**Extracted entries:**
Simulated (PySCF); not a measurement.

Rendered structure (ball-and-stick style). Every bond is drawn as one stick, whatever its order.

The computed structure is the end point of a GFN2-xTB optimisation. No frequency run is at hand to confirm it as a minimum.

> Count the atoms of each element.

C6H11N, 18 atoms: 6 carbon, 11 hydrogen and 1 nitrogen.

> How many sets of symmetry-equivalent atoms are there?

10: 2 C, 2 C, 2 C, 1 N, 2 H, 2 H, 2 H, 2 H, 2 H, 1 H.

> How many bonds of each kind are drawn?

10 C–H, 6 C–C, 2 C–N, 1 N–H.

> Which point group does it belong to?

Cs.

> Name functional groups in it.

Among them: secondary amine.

**Work instruction:** Each entry must be set down exactly as it appears.

**Written solution:**
Simulated (PySCF); not a measurement.

Rendered structure (ball-and-stick style). Every bond is drawn as one stick, whatever its order.

The computed structure is the end point of a GFN2-xTB optimisation. No frequency run is at hand to confirm it as a minimum.

> Count the atoms of each element.

C6H11N, 18 atoms: 6 carbon, 11 hydrogen and 1 nitrogen.

> How many sets of symmetry-equivalent atoms are there?

10: 2 C, 2 C, 2 C, 1 N, 2 H, 2 H, 2 H, 2 H, 2 H, 1 H.

> How many bonds of each kind are drawn?

10 C–H, 6 C–C, 2 C–N, 1 N–H.

> Which point group does it belong to?

Cs.

> Name functional groups in it.

Among them: secondary amine.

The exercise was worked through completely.